### Work task
Starting at the line with "to the base." and going on through the line with "meshes or grids).", reproduce each line in the records below exactly and nothing more.

============

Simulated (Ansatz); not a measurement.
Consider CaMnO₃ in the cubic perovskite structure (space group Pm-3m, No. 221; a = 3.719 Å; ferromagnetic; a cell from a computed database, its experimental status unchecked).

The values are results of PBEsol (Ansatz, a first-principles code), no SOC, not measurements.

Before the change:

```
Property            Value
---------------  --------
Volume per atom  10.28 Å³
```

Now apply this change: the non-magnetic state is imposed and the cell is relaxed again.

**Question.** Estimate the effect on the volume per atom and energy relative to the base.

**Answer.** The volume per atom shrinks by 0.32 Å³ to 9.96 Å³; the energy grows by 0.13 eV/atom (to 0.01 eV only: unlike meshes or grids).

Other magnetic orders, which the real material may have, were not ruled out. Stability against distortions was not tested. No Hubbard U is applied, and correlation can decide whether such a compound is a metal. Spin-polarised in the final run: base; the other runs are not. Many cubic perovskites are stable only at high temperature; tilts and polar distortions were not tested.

============

### Task output
**Question.** Estimate the effect on the volume per atom and energy relative to the base.

**Answer.** The volume per atom shrinks by 0.32 Å³ to 9.96 Å³; the energy grows by 0.13 eV/atom (to 0.01 eV only: unlike meshes or grids).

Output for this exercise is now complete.